● **WORK ORDER**:
Among the entries below, one line contains "## KBr: vibrational" and another contains "System: KBr, 1". Transcribe those two lines and every line between them, exactly.

● **THE DATA**:
——————————

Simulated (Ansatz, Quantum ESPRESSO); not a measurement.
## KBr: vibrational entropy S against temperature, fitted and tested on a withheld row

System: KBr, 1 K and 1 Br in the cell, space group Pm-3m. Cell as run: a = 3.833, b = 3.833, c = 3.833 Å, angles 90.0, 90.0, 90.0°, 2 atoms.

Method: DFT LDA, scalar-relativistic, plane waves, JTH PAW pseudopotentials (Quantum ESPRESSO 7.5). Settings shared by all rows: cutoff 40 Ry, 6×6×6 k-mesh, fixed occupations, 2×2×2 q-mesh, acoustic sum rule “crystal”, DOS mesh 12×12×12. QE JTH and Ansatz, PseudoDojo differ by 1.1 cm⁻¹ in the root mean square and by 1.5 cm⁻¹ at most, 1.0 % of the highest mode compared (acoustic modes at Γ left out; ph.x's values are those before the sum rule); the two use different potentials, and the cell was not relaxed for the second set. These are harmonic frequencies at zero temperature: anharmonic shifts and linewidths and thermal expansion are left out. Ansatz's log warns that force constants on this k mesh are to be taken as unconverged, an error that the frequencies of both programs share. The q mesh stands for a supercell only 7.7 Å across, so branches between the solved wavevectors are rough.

——————————

● **YOUR SOLUTION**:
## KBr: vibrational entropy S against temperature, fitted and tested on a withheld row

System: KBr, 1 K and 1 Br in the cell, space group Pm-3m. Cell as run: a = 3.833, b = 3.833, c = 3.833 Å, angles 90.0, 90.0, 90.0°, 2 atoms.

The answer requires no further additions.